Work order:
Could you return the lines below exactly, from the first line up to and including the line that holds "0 | 1.819 | 3.65 | 0.00 |"?

====== Extracted records ======

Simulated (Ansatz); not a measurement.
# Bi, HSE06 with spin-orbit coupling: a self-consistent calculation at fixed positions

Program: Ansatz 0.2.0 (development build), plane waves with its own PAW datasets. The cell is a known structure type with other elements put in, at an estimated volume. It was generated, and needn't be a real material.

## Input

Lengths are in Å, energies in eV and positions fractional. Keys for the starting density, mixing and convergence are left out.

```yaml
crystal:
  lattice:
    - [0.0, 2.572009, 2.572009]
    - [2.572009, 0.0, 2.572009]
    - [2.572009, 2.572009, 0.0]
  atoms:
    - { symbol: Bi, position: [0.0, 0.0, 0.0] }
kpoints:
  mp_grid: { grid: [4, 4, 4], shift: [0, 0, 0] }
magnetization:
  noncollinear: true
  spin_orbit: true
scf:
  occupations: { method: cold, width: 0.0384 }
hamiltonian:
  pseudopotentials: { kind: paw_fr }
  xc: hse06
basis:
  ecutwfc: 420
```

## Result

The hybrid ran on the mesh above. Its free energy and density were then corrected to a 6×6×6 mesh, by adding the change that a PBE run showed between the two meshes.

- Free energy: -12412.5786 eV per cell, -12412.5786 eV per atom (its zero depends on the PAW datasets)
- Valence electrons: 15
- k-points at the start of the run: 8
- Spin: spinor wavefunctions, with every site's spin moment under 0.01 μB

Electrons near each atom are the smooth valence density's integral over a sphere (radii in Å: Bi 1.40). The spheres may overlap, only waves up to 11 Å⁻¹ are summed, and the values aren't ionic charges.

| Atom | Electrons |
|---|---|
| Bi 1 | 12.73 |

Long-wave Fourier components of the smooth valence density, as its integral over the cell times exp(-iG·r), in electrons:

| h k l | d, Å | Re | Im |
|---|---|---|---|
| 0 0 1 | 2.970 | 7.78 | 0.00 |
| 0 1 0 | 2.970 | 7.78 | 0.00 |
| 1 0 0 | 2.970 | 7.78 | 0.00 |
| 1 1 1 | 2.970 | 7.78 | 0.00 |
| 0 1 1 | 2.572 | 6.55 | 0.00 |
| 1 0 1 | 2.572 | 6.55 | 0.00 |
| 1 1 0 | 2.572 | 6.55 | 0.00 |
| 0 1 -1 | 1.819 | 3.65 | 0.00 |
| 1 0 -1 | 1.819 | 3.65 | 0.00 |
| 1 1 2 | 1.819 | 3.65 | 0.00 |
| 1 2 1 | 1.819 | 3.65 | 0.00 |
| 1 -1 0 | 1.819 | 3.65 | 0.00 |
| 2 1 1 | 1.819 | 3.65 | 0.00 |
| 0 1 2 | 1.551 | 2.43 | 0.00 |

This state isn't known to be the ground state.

======

Exercise result:
Simulated (Ansatz); not a measurement.
# Bi, HSE06 with spin-orbit coupling: a self-consistent calculation at fixed positions

Program: Ansatz 0.2.0 (development build), plane waves with its own PAW datasets. The cell is a known structure type with other elements put in, at an estimated volume. It was generated, and needn't be a real material.

## Input

Lengths are in Å, energies in eV and positions fractional. Keys for the starting density, mixing and convergence are left out.

```yaml
crystal:
  lattice:
    - [0.0, 2.572009, 2.572009]
    - [2.572009, 0.0, 2.572009]
    - [2.572009, 2.572009, 0.0]
  atoms:
    - { symbol: Bi, position: [0.0, 0.0, 0.0] }
kpoints:
  mp_grid: { grid: [4, 4, 4], shift: [0, 0, 0] }
magnetization:
  noncollinear: true
  spin_orbit: true
scf:
  occupations: { method: cold, width: 0.0384 }
hamiltonian:
  pseudopotentials: { kind: paw_fr }
  xc: hse06
basis:
  ecutwfc: 420
```

## Result

The hybrid ran on the mesh above. Its free energy and density were then corrected to a 6×6×6 mesh, by adding the change that a PBE run showed between the two meshes.

- Free energy: -12412.5786 eV per cell, -12412.5786 eV per atom (its zero depends on the PAW datasets)
- Valence electrons: 15
- k-points at the start of the run: 8
- Spin: spinor wavefunctions, with every site's spin moment under 0.01 μB

Electrons near each atom are the smooth valence density's integral over a sphere (radii in Å: Bi 1.40). The spheres may overlap, only waves up to 11 Å⁻¹ are summed, and the values aren't ionic charges.

| Atom | Electrons |
|---|---|
| Bi 1 | 12.73 |

Long-wave Fourier components of the smooth valence density, as its integral over the cell times exp(-iG·r), in electrons:

| h k l | d, Å | Re | Im |
|---|---|---|---|
| 0 0 1 | 2.970 | 7.78 | 0.00 |
| 0 1 0 | 2.970 | 7.78 | 0.00 |
| 1 0 0 | 2.970 | 7.78 | 0.00 |
| 1 1 1 | 2.970 | 7.78 | 0.00 |
| 0 1 1 | 2.572 | 6.55 | 0.00 |
| 1 0 1 | 2.572 | 6.55 | 0.00 |
| 1 1 0 | 2.572 | 6.55 | 0.00 |
| 0 1 -1 | 1.819 | 3.65 | 0.00 |
| 1 0 -1 | 1.819 | 3.65 | 0.00 |
| 1 1 2 | 1.819 | 3.65 | 0.00 |
| 1 2 1 | 1.819 | 3.65 | 0.00 |
| 1 -1 0 | 1.819 | 3.65 | 0.00 |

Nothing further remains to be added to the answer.